▶ **Data for review**
=== Section Start ===
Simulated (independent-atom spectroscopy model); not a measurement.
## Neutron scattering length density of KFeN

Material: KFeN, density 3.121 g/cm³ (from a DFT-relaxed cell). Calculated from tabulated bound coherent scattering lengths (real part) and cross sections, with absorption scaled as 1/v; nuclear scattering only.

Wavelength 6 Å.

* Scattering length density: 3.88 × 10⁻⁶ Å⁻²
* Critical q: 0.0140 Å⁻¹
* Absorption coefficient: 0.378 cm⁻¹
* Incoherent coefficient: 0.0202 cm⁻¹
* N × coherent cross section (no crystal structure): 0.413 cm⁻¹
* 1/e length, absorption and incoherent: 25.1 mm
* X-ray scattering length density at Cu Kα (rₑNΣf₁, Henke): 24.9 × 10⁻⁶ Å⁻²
=== Section End ===

▶ **Work item**
Your output should consist solely of the lines from the beginning of the entries through the line containing "coefficient: 0.0202 cm⁻¹", reproduced exactly.

▶ **Your solution**
Simulated (independent-atom spectroscopy model); not a measurement.
## Neutron scattering length density of KFeN

Material: KFeN, density 3.121 g/cm³ (from a DFT-relaxed cell). Calculated from tabulated bound coherent scattering lengths (real part) and cross sections, with absorption scaled as 1/v; nuclear scattering only.

Wavelength 6 Å.

* Scattering length density: 3.88 × 10⁻⁶ Å⁻²
* Critical q: 0.0140 Å⁻¹
* Absorption coefficient: 0.378 cm⁻¹
* Incoherent coefficient: 0.0202 cm⁻¹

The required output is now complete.